Work request. Your answer should be the lines below from the one holding "Lengths are in" through the one holding "- k-points at the start of the run: 8", copied exactly and with nothing else.

Dataset content.
◆ ◆ ◆ ◆ ◆ ◆ ◆

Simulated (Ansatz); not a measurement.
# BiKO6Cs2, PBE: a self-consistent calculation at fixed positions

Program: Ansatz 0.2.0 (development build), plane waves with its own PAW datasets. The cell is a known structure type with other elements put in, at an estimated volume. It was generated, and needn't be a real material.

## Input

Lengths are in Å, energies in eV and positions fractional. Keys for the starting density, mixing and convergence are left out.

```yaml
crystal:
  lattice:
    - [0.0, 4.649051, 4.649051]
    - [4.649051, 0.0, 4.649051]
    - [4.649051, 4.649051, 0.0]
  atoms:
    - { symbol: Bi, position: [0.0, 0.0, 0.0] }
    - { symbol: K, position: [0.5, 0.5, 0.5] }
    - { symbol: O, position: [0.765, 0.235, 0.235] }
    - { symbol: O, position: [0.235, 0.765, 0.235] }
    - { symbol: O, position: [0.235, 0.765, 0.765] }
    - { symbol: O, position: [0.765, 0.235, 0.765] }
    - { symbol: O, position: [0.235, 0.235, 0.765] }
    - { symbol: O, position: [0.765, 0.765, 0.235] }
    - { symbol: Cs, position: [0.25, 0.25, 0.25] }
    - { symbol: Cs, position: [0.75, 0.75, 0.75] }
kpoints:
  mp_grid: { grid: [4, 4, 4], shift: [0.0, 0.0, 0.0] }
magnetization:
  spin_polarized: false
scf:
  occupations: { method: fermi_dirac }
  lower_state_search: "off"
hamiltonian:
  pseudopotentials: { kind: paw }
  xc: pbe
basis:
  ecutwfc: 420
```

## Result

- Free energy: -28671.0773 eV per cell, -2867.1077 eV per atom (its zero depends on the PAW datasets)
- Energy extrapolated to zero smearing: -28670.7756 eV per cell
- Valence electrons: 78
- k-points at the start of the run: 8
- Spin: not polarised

◆ ◆ ◆ ◆ ◆ ◆ ◆

Written response.
Lengths are in Å, energies in eV and positions fractional. Keys for the starting density, mixing and convergence are left out.

```yaml
crystal:
  lattice:
    - [0.0, 4.649051, 4.649051]
    - [4.649051, 0.0, 4.649051]
    - [4.649051, 4.649051, 0.0]
  atoms:
    - { symbol: Bi, position: [0.0, 0.0, 0.0] }
    - { symbol: K, position: [0.5, 0.5, 0.5] }
    - { symbol: O, position: [0.765, 0.235, 0.235] }
    - { symbol: O, position: [0.235, 0.765, 0.235] }
    - { symbol: O, position: [0.235, 0.765, 0.765] }
    - { symbol: O, position: [0.765, 0.235, 0.765] }
    - { symbol: O, position: [0.235, 0.235, 0.765] }
    - { symbol: O, position: [0.765, 0.765, 0.235] }
    - { symbol: Cs, position: [0.25, 0.25, 0.25] }
    - { symbol: Cs, position: [0.75, 0.75, 0.75] }
kpoints:
  mp_grid: { grid: [4, 4, 4], shift: [0.0, 0.0, 0.0] }
magnetization:
  spin_polarized: false
scf:
  occupations: { method: fermi_dirac }
  lower_state_search: "off"
hamiltonian:
  pseudopotentials: { kind: paw }
  xc: pbe
basis:
  ecutwfc: 420
```

## Result

- Free energy: -28671.0773 eV per cell, -2867.1077 eV per atom (its zero depends on the PAW datasets)
- Energy extrapolated to zero smearing: -28670.7756 eV per cell
- Valence electrons: 78
- k-points at the start of the run: 8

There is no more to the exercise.